» **WORK ITEM**: Using the material below, write out every entry exactly.

■ ■ ■ ■ ■ ■ ■

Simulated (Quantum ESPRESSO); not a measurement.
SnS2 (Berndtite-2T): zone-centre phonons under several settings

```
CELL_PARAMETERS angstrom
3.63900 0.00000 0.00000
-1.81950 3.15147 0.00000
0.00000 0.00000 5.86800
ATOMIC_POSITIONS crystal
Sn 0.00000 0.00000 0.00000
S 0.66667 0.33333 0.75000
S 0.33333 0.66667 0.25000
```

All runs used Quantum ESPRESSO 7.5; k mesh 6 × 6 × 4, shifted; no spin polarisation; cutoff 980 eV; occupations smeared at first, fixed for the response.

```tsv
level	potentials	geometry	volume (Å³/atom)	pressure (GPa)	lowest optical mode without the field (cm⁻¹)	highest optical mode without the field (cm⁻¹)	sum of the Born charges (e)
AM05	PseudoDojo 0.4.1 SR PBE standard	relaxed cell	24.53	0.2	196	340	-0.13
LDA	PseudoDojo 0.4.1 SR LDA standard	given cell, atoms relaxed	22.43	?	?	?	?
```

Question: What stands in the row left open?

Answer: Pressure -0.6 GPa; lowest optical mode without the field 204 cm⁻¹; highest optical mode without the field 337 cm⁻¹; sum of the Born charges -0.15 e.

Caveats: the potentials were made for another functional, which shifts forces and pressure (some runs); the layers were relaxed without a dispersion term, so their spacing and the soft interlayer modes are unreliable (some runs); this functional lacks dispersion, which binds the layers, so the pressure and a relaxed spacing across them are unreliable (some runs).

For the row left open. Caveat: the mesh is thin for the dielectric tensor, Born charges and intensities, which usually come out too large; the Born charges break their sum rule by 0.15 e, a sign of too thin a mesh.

■ ■ ■ ■ ■ ■ ■

» **ANSWER BOX**:
Simulated (Quantum ESPRESSO); not a measurement.
SnS2 (Berndtite-2T): zone-centre phonons under several settings

```
CELL_PARAMETERS angstrom
3.63900 0.00000 0.00000
-1.81950 3.15147 0.00000
0.00000 0.00000 5.86800
ATOMIC_POSITIONS crystal
Sn 0.00000 0.00000 0.00000
S 0.66667 0.33333 0.75000
S 0.33333 0.66667 0.25000
```

All runs used Quantum ESPRESSO 7.5; k mesh 6 × 6 × 4, shifted; no spin polarisation; cutoff 980 eV; occupations smeared at first, fixed for the response.

```tsv
level	potentials	geometry	volume (Å³/atom)	pressure (GPa)	lowest optical mode without the field (cm⁻¹)	highest optical mode without the field (cm⁻¹)	sum of the Born charges (e)
AM05	PseudoDojo 0.4.1 SR PBE standard	relaxed cell	24.53	0.2	196	340	-0.13
LDA	PseudoDojo 0.4.1 SR LDA standard	given cell, atoms relaxed	22.43	?	?	?	?
```

Question: What stands in the row left open?

Answer: Pressure -0.6 GPa; lowest optical mode without the field 204 cm⁻¹; highest optical mode without the field 337 cm⁻¹; sum of the Born charges -0.15 e.

Caveats: the potentials were made for another functional, which shifts forces and pressure (some runs); the layers were relaxed without a dispersion term, so their spacing and the soft interlayer modes are unreliable (some runs); this functional lacks dispersion, which binds the layers, so the pressure and a relaxed spacing across them are unreliable (some runs).

For the row left open. Caveat: the mesh is thin for the dielectric tensor, Born charges and intensities, which usually come out too large; the Born charges break their sum rule by 0.15 e, a sign of too thin a mesh.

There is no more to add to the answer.